• [Work instruction]
Would you repeat every line of the data exactly?

Segment Start: Record excerpts

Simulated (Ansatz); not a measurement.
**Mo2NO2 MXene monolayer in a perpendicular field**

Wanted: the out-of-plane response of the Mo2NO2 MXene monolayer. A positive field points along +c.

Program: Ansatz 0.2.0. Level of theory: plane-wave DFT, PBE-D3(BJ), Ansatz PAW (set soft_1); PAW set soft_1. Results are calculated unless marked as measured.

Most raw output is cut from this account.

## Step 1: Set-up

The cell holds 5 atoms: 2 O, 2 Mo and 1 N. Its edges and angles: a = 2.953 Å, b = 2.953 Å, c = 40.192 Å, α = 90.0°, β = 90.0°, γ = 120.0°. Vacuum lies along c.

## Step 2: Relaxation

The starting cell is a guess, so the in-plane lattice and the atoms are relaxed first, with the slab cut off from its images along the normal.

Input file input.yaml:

Segment End: Record excerpts

• [Written response]
Simulated (Ansatz); not a measurement.
**Mo2NO2 MXene monolayer in a perpendicular field**

Wanted: the out-of-plane response of the Mo2NO2 MXene monolayer. A positive field points along +c.

Program: Ansatz 0.2.0. Level of theory: plane-wave DFT, PBE-D3(BJ), Ansatz PAW (set soft_1); PAW set soft_1. Results are calculated unless marked as measured.

Most raw output is cut from this account.

## Step 1: Set-up

The cell holds 5 atoms: 2 O, 2 Mo and 1 N. Its edges and angles: a = 2.953 Å, b = 2.953 Å, c = 40.192 Å, α = 90.0°, β = 90.0°, γ = 120.0°. Vacuum lies along c.

## Step 2: Relaxation

The starting cell is a guess, so the in-plane lattice and the atoms are relaxed first, with the slab cut off from its images along the normal.

Input file input.yaml:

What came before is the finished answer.